§ §

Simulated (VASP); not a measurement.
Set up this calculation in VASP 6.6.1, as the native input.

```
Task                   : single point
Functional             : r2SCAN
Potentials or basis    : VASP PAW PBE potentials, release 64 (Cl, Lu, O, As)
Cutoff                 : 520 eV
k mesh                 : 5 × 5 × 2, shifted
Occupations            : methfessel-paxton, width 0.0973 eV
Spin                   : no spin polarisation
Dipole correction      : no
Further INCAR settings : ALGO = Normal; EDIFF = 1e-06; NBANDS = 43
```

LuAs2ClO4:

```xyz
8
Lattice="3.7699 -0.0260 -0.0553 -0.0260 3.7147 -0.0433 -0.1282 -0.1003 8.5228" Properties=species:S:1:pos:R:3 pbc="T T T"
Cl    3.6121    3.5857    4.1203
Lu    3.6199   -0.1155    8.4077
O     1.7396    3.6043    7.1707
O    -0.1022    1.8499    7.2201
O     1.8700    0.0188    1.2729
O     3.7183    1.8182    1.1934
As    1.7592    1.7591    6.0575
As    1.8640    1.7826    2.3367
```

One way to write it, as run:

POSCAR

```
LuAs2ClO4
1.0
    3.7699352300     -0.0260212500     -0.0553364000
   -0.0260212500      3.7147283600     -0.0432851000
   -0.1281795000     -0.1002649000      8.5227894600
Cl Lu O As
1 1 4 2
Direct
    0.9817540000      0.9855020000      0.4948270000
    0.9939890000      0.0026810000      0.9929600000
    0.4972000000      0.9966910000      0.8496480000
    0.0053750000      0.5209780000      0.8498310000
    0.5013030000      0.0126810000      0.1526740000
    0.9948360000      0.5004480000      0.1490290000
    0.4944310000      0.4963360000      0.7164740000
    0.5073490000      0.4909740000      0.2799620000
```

§ §

Requirement
All of the data needs to be reproduced exactly, with no line missing.

Written reply
Simulated (VASP); not a measurement.
Set up this calculation in VASP 6.6.1, as the native input.

```
Task                   : single point
Functional             : r2SCAN
Potentials or basis    : VASP PAW PBE potentials, release 64 (Cl, Lu, O, As)
Cutoff                 : 520 eV
k mesh                 : 5 × 5 × 2, shifted
Occupations            : methfessel-paxton, width 0.0973 eV
Spin                   : no spin polarisation
Dipole correction      : no
Further INCAR settings : ALGO = Normal; EDIFF = 1e-06; NBANDS = 43
```

LuAs2ClO4:

```xyz
8
Lattice="3.7699 -0.0260 -0.0553 -0.0260 3.7147 -0.0433 -0.1282 -0.1003 8.5228" Properties=species:S:1:pos:R:3 pbc="T T T"
Cl    3.6121    3.5857    4.1203
Lu    3.6199   -0.1155    8.4077
O     1.7396    3.6043    7.1707
O    -0.1022    1.8499    7.2201
O     1.8700    0.0188    1.2729
O     3.7183    1.8182    1.1934
As    1.7592    1.7591    6.0575
As    1.8640    1.7826    2.3367
```

One way to write it, as run:

POSCAR

```
LuAs2ClO4
1.0
    3.7699352300     -0.0260212500     -0.0553364000
   -0.0260212500      3.7147283600     -0.0432851000
   -0.1281795000     -0.1002649000      8.5227894600
Cl Lu O As
1 1 4 2
Direct
    0.9817540000      0.9855020000      0.4948270000
    0.9939890000      0.0026810000      0.9929600000
    0.4972000000      0.9966910000      0.8496480000
    0.0053750000      0.5209780000      0.8498310000
    0.5013030000      0.0126810000      0.1526740000
    0.9948360000      0.5004480000      0.1490290000
    0.4944310000      0.4963360000      0.7164740000
    0.5073490000      0.4909740000      0.2799620000
```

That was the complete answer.